• Brief
After finding the line with "0.153 | 0.007 |" in the entries below, retype exactly each line from there through the line with "(1) ΔE = 704.7", including that final line.

:: Data under study
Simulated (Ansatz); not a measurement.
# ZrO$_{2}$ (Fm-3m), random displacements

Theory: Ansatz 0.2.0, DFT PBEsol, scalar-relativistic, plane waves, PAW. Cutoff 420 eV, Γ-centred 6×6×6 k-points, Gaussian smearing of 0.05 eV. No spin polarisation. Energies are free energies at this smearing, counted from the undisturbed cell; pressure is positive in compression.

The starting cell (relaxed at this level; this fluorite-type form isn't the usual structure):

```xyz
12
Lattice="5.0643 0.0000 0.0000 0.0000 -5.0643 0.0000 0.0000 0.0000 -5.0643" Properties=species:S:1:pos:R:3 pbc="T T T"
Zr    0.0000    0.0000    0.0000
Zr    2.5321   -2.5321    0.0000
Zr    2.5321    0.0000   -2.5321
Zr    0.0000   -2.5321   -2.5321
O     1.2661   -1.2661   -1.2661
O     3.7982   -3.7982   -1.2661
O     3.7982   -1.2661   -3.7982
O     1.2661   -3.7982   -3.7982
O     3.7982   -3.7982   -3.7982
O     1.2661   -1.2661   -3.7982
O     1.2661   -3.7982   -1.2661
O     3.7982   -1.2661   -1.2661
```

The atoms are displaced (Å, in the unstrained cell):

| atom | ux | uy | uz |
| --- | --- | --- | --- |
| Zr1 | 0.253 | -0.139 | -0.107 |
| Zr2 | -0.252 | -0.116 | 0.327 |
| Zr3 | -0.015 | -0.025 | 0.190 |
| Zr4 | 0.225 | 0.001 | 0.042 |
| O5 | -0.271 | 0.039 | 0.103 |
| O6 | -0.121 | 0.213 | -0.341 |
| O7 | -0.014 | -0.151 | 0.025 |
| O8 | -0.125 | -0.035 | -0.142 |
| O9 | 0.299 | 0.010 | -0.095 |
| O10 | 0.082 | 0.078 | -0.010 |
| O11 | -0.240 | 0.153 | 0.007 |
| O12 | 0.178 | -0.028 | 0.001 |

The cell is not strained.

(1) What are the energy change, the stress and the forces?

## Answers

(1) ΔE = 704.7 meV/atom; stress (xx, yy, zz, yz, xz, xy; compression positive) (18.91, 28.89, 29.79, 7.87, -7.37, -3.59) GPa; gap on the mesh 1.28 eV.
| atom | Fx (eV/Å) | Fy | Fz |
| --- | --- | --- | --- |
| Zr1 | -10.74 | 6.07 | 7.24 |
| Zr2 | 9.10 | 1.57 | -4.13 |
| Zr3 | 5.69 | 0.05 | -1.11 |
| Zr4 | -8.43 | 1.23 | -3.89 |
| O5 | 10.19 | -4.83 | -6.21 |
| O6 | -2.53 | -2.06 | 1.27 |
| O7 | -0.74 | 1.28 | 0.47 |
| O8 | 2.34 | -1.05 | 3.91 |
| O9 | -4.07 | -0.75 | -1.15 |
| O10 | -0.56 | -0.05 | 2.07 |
::::

• Task solution
| O11 | -0.240 | 0.153 | 0.007 |
| O12 | 0.178 | -0.028 | 0.001 |

The cell is not strained.

(1) What are the energy change, the stress and the forces?

## Answers

(1) ΔE = 704.7 meV/atom; stress (xx, yy, zz, yz, xz, xy; compression positive) (18.91, 28.89, 29.79, 7.87, -7.37, -3.59) GPa; gap on the mesh 1.28 eV.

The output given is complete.